Activity> Output the full listing exactly, character for character.

Material shown>
■ ■ ■ ■

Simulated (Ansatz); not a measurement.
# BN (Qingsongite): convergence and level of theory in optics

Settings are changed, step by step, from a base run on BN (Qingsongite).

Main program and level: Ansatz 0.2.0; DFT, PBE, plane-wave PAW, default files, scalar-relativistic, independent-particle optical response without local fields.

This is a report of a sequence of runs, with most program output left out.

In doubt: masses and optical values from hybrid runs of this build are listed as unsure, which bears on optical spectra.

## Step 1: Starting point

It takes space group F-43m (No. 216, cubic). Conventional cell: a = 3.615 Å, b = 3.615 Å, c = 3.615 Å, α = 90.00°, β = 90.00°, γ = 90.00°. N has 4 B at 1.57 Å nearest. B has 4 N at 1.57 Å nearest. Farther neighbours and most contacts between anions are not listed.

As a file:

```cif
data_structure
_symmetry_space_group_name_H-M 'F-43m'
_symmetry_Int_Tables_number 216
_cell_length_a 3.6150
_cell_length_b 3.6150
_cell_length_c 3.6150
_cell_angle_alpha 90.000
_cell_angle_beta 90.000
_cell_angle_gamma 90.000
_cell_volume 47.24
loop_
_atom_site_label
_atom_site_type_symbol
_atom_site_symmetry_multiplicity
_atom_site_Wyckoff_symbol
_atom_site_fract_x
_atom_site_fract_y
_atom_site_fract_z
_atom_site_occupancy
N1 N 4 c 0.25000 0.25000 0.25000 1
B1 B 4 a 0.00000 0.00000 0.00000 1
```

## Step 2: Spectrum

■ ■ ■ ■

Task answer>
Simulated (Ansatz); not a measurement.
# BN (Qingsongite): convergence and level of theory in optics

Settings are changed, step by step, from a base run on BN (Qingsongite).

Main program and level: Ansatz 0.2.0; DFT, PBE, plane-wave PAW, default files, scalar-relativistic, independent-particle optical response without local fields.

This is a report of a sequence of runs, with most program output left out.

In doubt: masses and optical values from hybrid runs of this build are listed as unsure, which bears on optical spectra.

## Step 1: Starting point

It takes space group F-43m (No. 216, cubic). Conventional cell: a = 3.615 Å, b = 3.615 Å, c = 3.615 Å, α = 90.00°, β = 90.00°, γ = 90.00°. N has 4 B at 1.57 Å nearest. B has 4 N at 1.57 Å nearest. Farther neighbours and most contacts between anions are not listed.

As a file:

```cif
data_structure
_symmetry_space_group_name_H-M 'F-43m'
_symmetry_Int_Tables_number 216
_cell_length_a 3.6150
_cell_length_b 3.6150
_cell_length_c 3.6150
_cell_angle_alpha 90.000
_cell_angle_beta 90.000
_cell_angle_gamma 90.000
_cell_volume 47.24
loop_
_atom_site_label
_atom_site_type_symbol
_atom_site_symmetry_multiplicity
_atom_site_Wyckoff_symbol
_atom_site_fract_x
_atom_site_fract_y
_atom_site_fract_z
_atom_site_occupancy
N1 N 4 c 0.25000 0.25000 0.25000 1
B1 B 4 a 0.00000 0.00000 0.00000 1
```

## Step 2: Spectrum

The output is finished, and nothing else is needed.